Material supplied below:
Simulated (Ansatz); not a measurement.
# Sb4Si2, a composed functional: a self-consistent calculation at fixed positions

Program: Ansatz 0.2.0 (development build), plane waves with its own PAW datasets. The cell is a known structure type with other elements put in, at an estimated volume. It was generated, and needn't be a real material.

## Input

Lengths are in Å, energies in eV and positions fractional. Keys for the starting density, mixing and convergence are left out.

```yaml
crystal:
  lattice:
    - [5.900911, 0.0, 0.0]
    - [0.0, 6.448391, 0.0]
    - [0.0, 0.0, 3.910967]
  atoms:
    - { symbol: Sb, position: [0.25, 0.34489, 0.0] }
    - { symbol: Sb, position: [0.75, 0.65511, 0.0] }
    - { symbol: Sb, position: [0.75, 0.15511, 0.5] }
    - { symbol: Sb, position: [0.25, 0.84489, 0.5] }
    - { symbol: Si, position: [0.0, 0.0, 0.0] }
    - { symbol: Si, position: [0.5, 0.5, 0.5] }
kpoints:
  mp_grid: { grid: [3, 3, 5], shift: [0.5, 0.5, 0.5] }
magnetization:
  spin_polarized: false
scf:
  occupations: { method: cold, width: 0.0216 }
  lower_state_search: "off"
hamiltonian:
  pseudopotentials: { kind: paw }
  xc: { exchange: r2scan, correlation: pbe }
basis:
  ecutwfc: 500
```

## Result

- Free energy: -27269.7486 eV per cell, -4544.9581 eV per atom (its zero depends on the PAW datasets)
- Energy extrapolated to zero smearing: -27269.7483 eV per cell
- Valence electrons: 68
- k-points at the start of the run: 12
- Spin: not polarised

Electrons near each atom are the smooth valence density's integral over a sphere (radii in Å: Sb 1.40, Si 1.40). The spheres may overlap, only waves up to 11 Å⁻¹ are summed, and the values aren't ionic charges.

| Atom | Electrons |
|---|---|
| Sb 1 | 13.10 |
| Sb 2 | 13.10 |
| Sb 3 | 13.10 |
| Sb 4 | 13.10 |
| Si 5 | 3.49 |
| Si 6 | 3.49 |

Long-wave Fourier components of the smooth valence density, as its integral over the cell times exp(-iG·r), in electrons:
End of Material supplied.

# Task item
Which lines run from the first of the listing to the line containing "- Spin: not polarised"? Reproduce those exactly, both ends included.

# Task answer
Simulated (Ansatz); not a measurement.
# Sb4Si2, a composed functional: a self-consistent calculation at fixed positions

Program: Ansatz 0.2.0 (development build), plane waves with its own PAW datasets. The cell is a known structure type with other elements put in, at an estimated volume. It was generated, and needn't be a real material.

## Input

Lengths are in Å, energies in eV and positions fractional. Keys for the starting density, mixing and convergence are left out.

```yaml
crystal:
  lattice:
    - [5.900911, 0.0, 0.0]
    - [0.0, 6.448391, 0.0]
    - [0.0, 0.0, 3.910967]
  atoms:
    - { symbol: Sb, position: [0.25, 0.34489, 0.0] }
    - { symbol: Sb, position: [0.75, 0.65511, 0.0] }
    - { symbol: Sb, position: [0.75, 0.15511, 0.5] }
    - { symbol: Sb, position: [0.25, 0.84489, 0.5] }
    - { symbol: Si, position: [0.0, 0.0, 0.0] }
    - { symbol: Si, position: [0.5, 0.5, 0.5] }
kpoints:
  mp_grid: { grid: [3, 3, 5], shift: [0.5, 0.5, 0.5] }
magnetization:
  spin_polarized: false
scf:
  occupations: { method: cold, width: 0.0216 }
  lower_state_search: "off"
hamiltonian:
  pseudopotentials: { kind: paw }
  xc: { exchange: r2scan, correlation: pbe }
basis:
  ecutwfc: 500
```

## Result

- Free energy: -27269.7486 eV per cell, -4544.9581 eV per atom (its zero depends on the PAW datasets)
- Energy extrapolated to zero smearing: -27269.7483 eV per cell
- Valence electrons: 68
- k-points at the start of the run: 12
- Spin: not polarised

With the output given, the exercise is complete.